§ **Required action**: What you return must match every record word for word.

§ **Extracted material**:
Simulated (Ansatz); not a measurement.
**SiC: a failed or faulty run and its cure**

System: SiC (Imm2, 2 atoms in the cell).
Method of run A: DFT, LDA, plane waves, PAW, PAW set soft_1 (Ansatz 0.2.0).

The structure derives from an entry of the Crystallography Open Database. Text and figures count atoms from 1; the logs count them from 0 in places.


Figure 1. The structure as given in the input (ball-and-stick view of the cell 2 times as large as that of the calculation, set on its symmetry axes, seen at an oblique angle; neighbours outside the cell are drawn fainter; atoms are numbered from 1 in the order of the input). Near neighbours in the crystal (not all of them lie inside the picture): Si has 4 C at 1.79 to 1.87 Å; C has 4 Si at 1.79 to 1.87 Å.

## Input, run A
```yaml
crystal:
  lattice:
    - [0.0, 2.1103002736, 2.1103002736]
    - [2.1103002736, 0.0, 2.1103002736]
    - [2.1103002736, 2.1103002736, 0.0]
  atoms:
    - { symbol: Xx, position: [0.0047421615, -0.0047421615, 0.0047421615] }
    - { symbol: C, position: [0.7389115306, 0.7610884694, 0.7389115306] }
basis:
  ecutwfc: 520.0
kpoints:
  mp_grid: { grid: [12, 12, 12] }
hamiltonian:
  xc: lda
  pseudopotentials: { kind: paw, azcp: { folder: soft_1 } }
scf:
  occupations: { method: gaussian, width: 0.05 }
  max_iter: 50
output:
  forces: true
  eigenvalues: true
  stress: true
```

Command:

§ **Exercise output**:
Simulated (Ansatz); not a measurement.
**SiC: a failed or faulty run and its cure**

System: SiC (Imm2, 2 atoms in the cell).
Method of run A: DFT, LDA, plane waves, PAW, PAW set soft_1 (Ansatz 0.2.0).

The structure derives from an entry of the Crystallography Open Database. Text and figures count atoms from 1; the logs count them from 0 in places.


Figure 1. The structure as given in the input (ball-and-stick view of the cell 2 times as large as that of the calculation, set on its symmetry axes, seen at an oblique angle; neighbours outside the cell are drawn fainter; atoms are numbered from 1 in the order of the input). Near neighbours in the crystal (not all of them lie inside the picture): Si has 4 C at 1.79 to 1.87 Å; C has 4 Si at 1.79 to 1.87 Å.

## Input, run A
```yaml
crystal:
  lattice:
    - [0.0, 2.1103002736, 2.1103002736]
    - [2.1103002736, 0.0, 2.1103002736]
    - [2.1103002736, 2.1103002736, 0.0]
  atoms:
    - { symbol: Xx, position: [0.0047421615, -0.0047421615, 0.0047421615] }
    - { symbol: C, position: [0.7389115306, 0.7610884694, 0.7389115306] }
basis:
  ecutwfc: 520.0
kpoints:
  mp_grid: { grid: [12, 12, 12] }
hamiltonian:
  xc: lda
  pseudopotentials: { kind: paw, azcp: { folder: soft_1 } }
scf:
  occupations: { method: gaussian, width: 0.05 }
  max_iter: 50
output:
  forces: true
  eigenvalues: true
  stress: true
```

Command:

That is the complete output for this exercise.